═══
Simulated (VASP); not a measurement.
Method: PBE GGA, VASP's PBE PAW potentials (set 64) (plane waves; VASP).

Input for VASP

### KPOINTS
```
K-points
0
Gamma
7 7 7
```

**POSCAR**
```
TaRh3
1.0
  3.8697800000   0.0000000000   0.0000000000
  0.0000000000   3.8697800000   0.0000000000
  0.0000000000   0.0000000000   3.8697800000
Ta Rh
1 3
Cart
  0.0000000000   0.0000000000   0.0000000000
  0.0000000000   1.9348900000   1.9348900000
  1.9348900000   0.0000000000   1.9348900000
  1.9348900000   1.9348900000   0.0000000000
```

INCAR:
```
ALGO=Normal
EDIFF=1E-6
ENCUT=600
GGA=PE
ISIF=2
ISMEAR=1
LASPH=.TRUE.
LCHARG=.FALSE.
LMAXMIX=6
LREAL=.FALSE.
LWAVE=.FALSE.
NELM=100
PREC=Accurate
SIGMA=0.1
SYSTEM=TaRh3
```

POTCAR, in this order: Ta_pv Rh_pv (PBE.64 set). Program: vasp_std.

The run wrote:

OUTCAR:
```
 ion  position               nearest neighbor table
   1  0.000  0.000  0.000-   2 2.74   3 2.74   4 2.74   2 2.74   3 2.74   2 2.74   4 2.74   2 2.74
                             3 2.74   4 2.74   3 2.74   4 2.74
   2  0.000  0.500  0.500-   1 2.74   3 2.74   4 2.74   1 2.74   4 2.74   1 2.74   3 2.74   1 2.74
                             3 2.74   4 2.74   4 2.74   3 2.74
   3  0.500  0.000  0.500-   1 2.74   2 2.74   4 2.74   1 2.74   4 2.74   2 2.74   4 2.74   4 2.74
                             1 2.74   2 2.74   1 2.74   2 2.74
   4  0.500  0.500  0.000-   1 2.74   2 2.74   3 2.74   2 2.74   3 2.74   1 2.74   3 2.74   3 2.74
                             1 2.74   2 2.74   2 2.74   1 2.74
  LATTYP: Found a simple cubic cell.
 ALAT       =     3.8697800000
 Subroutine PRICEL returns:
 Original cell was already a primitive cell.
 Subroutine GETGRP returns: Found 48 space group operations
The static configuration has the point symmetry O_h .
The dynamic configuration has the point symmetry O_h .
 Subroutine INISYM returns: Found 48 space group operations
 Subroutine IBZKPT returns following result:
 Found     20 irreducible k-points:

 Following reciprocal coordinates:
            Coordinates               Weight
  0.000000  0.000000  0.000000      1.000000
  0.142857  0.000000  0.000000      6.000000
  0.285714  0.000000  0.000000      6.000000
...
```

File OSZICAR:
═══

* [Assignment] Retype the first line of the entries and every line after it, please, through the line that contains "POTCAR, in this". Add nothing.

* [Answer box]
Simulated (VASP); not a measurement.
Method: PBE GGA, VASP's PBE PAW potentials (set 64) (plane waves; VASP).

Input for VASP

### KPOINTS
```
K-points
0
Gamma
7 7 7
```

**POSCAR**
```
TaRh3
1.0
  3.8697800000   0.0000000000   0.0000000000
  0.0000000000   3.8697800000   0.0000000000
  0.0000000000   0.0000000000   3.8697800000
Ta Rh
1 3
Cart
  0.0000000000   0.0000000000   0.0000000000
  0.0000000000   1.9348900000   1.9348900000
  1.9348900000   0.0000000000   1.9348900000
  1.9348900000   1.9348900000   0.0000000000
```

INCAR:
```
ALGO=Normal
EDIFF=1E-6
ENCUT=600
GGA=PE
ISIF=2
ISMEAR=1
LASPH=.TRUE.
LCHARG=.FALSE.
LMAXMIX=6
LREAL=.FALSE.
LWAVE=.FALSE.
NELM=100
PREC=Accurate
SIGMA=0.1
SYSTEM=TaRh3
```

POTCAR, in this order: Ta_pv Rh_pv (PBE.64 set). Program: vasp_std.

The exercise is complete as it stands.